§ Dataset content
-- Opening Marker --

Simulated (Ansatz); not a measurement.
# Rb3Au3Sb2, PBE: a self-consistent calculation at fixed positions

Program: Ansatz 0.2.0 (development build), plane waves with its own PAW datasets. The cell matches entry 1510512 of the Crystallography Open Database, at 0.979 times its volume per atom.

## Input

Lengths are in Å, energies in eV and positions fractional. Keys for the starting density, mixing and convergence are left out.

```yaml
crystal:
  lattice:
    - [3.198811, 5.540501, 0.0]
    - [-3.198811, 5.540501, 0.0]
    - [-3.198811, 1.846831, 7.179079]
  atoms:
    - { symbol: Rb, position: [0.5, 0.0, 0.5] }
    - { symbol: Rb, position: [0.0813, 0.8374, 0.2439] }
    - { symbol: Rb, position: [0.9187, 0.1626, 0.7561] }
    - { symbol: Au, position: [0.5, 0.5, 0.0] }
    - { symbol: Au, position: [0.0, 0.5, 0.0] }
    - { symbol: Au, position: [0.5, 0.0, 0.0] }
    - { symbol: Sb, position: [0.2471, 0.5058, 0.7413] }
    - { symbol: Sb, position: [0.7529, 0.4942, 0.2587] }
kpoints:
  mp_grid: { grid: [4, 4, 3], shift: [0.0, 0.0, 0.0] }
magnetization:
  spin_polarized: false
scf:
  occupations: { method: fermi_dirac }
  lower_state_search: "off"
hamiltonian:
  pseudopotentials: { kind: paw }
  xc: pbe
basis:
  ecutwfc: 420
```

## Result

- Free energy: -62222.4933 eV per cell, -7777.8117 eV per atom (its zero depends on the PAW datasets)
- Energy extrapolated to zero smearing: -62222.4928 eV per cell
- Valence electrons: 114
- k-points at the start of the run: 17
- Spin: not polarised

-- Closing Marker --

§ Requirement
Transcribe the data word for word.

§ Problem solution
Simulated (Ansatz); not a measurement.
# Rb3Au3Sb2, PBE: a self-consistent calculation at fixed positions

Program: Ansatz 0.2.0 (development build), plane waves with its own PAW datasets. The cell matches entry 1510512 of the Crystallography Open Database, at 0.979 times its volume per atom.

## Input

Lengths are in Å, energies in eV and positions fractional. Keys for the starting density, mixing and convergence are left out.

```yaml
crystal:
  lattice:
    - [3.198811, 5.540501, 0.0]
    - [-3.198811, 5.540501, 0.0]
    - [-3.198811, 1.846831, 7.179079]
  atoms:
    - { symbol: Rb, position: [0.5, 0.0, 0.5] }
    - { symbol: Rb, position: [0.0813, 0.8374, 0.2439] }
    - { symbol: Rb, position: [0.9187, 0.1626, 0.7561] }
    - { symbol: Au, position: [0.5, 0.5, 0.0] }
    - { symbol: Au, position: [0.0, 0.5, 0.0] }
    - { symbol: Au, position: [0.5, 0.0, 0.0] }
    - { symbol: Sb, position: [0.2471, 0.5058, 0.7413] }
    - { symbol: Sb, position: [0.7529, 0.4942, 0.2587] }
kpoints:
  mp_grid: { grid: [4, 4, 3], shift: [0.0, 0.0, 0.0] }
magnetization:
  spin_polarized: false
scf:
  occupations: { method: fermi_dirac }
  lower_state_search: "off"
hamiltonian:
  pseudopotentials: { kind: paw }
  xc: pbe
basis:
  ecutwfc: 420
```

## Result

- Free energy: -62222.4933 eV per cell, -7777.8117 eV per atom (its zero depends on the PAW datasets)
- Energy extrapolated to zero smearing: -62222.4928 eV per cell
- Valence electrons: 114
- k-points at the start of the run: 17
- Spin: not polarised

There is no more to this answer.